ACTIVITY:
Take the material below from its first line through the line containing "The cell was" and, please, write those lines again exactly.

LISTED ENTRIES:
■ ■ ■ ■ ■
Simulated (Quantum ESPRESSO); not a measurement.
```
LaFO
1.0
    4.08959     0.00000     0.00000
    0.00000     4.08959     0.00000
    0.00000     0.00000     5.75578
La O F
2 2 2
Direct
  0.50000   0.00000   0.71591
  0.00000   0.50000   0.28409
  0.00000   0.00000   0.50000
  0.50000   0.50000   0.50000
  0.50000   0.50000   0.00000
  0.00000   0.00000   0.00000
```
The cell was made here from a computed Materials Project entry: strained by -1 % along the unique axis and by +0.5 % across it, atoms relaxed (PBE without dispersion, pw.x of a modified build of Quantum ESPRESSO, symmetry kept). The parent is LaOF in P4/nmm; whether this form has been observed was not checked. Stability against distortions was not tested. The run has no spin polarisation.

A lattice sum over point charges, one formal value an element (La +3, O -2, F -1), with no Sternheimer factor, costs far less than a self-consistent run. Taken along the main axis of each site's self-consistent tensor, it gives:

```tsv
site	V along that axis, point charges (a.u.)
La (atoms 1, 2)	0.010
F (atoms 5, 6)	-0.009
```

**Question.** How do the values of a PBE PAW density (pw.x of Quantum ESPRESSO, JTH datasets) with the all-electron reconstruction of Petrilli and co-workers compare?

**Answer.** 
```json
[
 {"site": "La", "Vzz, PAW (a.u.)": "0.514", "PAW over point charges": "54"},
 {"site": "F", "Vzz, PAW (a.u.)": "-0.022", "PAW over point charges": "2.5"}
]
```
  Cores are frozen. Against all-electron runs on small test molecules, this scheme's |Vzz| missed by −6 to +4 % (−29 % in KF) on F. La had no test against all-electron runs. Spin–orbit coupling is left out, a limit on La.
■ ■ ■ ■ ■

TASK RESULT:
Simulated (Quantum ESPRESSO); not a measurement.
```
LaFO
1.0
    4.08959     0.00000     0.00000
    0.00000     4.08959     0.00000
    0.00000     0.00000     5.75578
La O F
2 2 2
Direct
  0.50000   0.00000   0.71591
  0.00000   0.50000   0.28409
  0.00000   0.00000   0.50000
  0.50000   0.50000   0.50000
  0.50000   0.50000   0.00000
  0.00000   0.00000   0.00000
```
The cell was made here from a computed Materials Project entry: strained by -1 % along the unique axis and by +0.5 % across it, atoms relaxed (PBE without dispersion, pw.x of a modified build of Quantum ESPRESSO, symmetry kept). The parent is LaOF in P4/nmm; whether this form has been observed was not checked. Stability against distortions was not tested. The run has no spin polarisation.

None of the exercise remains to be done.